EXTRACTED ENTRIES =>
━━━━━━━━━━━━━━━━━━━━━━━━━━━━━━
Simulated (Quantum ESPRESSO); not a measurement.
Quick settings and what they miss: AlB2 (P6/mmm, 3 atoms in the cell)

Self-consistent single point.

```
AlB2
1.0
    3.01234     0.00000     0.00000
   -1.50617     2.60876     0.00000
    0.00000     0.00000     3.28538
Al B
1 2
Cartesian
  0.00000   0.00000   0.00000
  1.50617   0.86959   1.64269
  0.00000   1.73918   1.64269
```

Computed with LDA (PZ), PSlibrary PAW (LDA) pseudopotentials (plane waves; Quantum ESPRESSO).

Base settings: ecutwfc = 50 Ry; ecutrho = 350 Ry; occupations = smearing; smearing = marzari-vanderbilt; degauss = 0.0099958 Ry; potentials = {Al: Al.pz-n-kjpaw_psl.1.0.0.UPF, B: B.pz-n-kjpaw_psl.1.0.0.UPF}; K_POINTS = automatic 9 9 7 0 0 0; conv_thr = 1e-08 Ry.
━━━━━━━━━━━━━━━━━━━━━━━━━━━━━━

WORK ITEM => Write out only the lines from the very start of the entries above to the line that includes "Computed with LDA", both ends included, each one unchanged.

EXERCISE RESULT =>
Simulated (Quantum ESPRESSO); not a measurement.
Quick settings and what they miss: AlB2 (P6/mmm, 3 atoms in the cell)

Self-consistent single point.

```
AlB2
1.0
    3.01234     0.00000     0.00000
   -1.50617     2.60876     0.00000
    0.00000     0.00000     3.28538
Al B
1 2
Cartesian
  0.00000   0.00000   0.00000
  1.50617   0.86959   1.64269
  0.00000   1.73918   1.64269
```

Computed with LDA (PZ), PSlibrary PAW (LDA) pseudopotentials (plane waves; Quantum ESPRESSO).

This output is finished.